→ **Work item**: An exact copy of all the records is the expected answer.

+++ Records provided

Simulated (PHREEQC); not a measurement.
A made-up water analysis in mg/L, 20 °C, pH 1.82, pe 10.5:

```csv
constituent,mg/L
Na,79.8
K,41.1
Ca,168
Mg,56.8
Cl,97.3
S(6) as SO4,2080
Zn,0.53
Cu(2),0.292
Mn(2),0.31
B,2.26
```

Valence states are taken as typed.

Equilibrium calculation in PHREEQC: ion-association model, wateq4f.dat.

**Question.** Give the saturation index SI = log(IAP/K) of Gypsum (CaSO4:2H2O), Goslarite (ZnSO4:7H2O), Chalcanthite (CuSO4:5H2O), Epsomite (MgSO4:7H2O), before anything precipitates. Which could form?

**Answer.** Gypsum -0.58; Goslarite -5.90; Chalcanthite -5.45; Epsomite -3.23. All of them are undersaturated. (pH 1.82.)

++++++

→ **Your response**:
Simulated (PHREEQC); not a measurement.
A made-up water analysis in mg/L, 20 °C, pH 1.82, pe 10.5:

```csv
constituent,mg/L
Na,79.8
K,41.1
Ca,168
Mg,56.8
Cl,97.3
S(6) as SO4,2080
Zn,0.53
Cu(2),0.292
Mn(2),0.31
B,2.26
```

Valence states are taken as typed.

Equilibrium calculation in PHREEQC: ion-association model, wateq4f.dat.

**Question.** Give the saturation index SI = log(IAP/K) of Gypsum (CaSO4:2H2O), Goslarite (ZnSO4:7H2O), Chalcanthite (CuSO4:5H2O), Epsomite (MgSO4:7H2O), before anything precipitates. Which could form?

**Answer.** Gypsum -0.58; Goslarite -5.90; Chalcanthite -5.45; Epsomite -3.23. All of them are undersaturated. (pH 1.82.)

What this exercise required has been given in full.